▸ **Required action**
Write out the listing below exactly, beginning at its first line and ending with the line that contains "# AlBAs2 (invented, CuAu-ordered".

+++ Data

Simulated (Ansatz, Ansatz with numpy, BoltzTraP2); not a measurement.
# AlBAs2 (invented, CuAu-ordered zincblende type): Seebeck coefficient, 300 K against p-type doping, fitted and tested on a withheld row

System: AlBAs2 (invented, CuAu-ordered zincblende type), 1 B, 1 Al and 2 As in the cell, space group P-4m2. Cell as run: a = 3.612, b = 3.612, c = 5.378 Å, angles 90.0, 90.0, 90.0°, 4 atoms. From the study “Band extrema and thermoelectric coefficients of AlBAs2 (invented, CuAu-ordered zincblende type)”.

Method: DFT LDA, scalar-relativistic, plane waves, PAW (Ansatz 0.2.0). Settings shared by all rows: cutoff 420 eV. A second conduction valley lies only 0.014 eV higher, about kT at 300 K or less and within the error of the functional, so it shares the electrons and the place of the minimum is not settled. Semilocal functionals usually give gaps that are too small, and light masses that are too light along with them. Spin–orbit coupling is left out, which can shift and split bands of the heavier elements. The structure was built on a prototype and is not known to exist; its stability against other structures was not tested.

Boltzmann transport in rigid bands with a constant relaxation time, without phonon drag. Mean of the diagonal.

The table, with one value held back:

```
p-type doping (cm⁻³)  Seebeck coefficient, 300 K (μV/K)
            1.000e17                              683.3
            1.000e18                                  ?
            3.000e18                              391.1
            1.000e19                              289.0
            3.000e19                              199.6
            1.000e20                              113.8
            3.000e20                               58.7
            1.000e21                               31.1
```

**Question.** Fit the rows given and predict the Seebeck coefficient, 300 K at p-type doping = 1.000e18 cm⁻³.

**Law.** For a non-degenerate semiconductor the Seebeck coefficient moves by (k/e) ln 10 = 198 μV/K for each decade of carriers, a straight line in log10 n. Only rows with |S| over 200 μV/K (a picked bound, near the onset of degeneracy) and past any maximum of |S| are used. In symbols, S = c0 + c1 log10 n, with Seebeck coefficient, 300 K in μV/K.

++++++

▸ **Response area**
Simulated (Ansatz, Ansatz with numpy, BoltzTraP2); not a measurement.
# AlBAs2 (invented, CuAu-ordered zincblende type): Seebeck coefficient, 300 K against p-type doping, fitted and tested on a withheld row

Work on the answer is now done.